■ **Work item**: Write out again only the lines that run from the start of the entries to the line containing "It takes space", both included.

### Data listing

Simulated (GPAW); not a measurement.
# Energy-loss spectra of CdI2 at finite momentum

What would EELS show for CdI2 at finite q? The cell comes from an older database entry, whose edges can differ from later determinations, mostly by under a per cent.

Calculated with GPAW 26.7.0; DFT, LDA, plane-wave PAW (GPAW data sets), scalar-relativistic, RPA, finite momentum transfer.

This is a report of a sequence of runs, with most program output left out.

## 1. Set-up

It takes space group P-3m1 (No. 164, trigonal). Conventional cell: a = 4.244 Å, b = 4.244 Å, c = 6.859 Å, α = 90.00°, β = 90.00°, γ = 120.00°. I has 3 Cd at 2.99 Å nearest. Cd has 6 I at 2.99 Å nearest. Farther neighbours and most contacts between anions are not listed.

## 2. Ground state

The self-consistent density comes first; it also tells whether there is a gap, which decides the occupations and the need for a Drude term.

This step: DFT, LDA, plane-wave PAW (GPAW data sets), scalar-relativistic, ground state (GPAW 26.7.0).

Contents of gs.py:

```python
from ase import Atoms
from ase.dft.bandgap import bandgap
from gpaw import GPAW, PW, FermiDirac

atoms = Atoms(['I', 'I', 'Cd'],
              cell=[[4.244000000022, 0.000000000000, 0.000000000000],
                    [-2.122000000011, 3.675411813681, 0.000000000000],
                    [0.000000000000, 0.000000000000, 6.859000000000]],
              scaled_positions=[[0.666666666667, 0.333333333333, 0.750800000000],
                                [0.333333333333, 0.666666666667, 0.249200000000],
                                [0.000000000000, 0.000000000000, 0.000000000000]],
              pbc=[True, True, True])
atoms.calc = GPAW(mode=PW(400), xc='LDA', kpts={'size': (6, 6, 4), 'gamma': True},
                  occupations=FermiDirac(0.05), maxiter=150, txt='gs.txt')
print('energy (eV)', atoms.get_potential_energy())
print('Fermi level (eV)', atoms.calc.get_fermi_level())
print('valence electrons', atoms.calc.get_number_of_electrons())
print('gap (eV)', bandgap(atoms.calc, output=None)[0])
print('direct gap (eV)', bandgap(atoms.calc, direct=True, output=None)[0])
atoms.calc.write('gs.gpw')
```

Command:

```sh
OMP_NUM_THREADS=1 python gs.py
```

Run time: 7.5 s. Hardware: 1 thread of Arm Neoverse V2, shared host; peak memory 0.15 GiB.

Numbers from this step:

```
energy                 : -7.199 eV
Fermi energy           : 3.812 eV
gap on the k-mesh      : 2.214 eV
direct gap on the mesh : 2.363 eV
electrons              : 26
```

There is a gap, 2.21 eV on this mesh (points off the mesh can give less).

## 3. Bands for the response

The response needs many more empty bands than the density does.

######

■ **Task response**:
Simulated (GPAW); not a measurement.
# Energy-loss spectra of CdI2 at finite momentum

What would EELS show for CdI2 at finite q? The cell comes from an older database entry, whose edges can differ from later determinations, mostly by under a per cent.

Calculated with GPAW 26.7.0; DFT, LDA, plane-wave PAW (GPAW data sets), scalar-relativistic, RPA, finite momentum transfer.

This is a report of a sequence of runs, with most program output left out.

## 1. Set-up

It takes space group P-3m1 (No. 164, trigonal). Conventional cell: a = 4.244 Å, b = 4.244 Å, c = 6.859 Å, α = 90.00°, β = 90.00°, γ = 120.00°. I has 3 Cd at 2.99 Å nearest. Cd has 6 I at 2.99 Å nearest. Farther neighbours and most contacts between anions are not listed.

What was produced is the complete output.